####

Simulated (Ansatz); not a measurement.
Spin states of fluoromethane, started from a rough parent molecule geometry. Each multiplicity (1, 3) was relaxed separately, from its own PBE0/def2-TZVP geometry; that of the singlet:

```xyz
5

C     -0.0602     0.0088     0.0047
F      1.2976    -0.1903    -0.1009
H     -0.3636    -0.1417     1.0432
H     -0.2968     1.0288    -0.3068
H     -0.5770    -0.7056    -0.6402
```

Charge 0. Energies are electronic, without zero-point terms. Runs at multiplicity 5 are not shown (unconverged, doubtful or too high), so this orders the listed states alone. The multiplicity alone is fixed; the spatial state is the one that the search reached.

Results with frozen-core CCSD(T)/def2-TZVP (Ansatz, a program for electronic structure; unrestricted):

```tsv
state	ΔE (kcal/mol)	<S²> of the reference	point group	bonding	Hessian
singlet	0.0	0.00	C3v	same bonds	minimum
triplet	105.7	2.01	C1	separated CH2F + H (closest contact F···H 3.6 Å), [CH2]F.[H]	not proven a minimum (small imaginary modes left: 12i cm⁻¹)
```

####

• **ACTIVITY**: Please make the answer a complete, exact reproduction of the records.

• **TASK ANSWER**:
Simulated (Ansatz); not a measurement.
Spin states of fluoromethane, started from a rough parent molecule geometry. Each multiplicity (1, 3) was relaxed separately, from its own PBE0/def2-TZVP geometry; that of the singlet:

```xyz
5

C     -0.0602     0.0088     0.0047
F      1.2976    -0.1903    -0.1009
H     -0.3636    -0.1417     1.0432
H     -0.2968     1.0288    -0.3068
H     -0.5770    -0.7056    -0.6402
```

Charge 0. Energies are electronic, without zero-point terms. Runs at multiplicity 5 are not shown (unconverged, doubtful or too high), so this orders the listed states alone. The multiplicity alone is fixed; the spatial state is the one that the search reached.

Results with frozen-core CCSD(T)/def2-TZVP (Ansatz, a program for electronic structure; unrestricted):

```tsv
state	ΔE (kcal/mol)	<S²> of the reference	point group	bonding	Hessian
singlet	0.0	0.00	C3v	same bonds	minimum
triplet	105.7	2.01	C1	separated CH2F + H (closest contact F···H 3.6 Å), [CH2]F.[H]	not proven a minimum (small imaginary modes left: 12i cm⁻¹)
```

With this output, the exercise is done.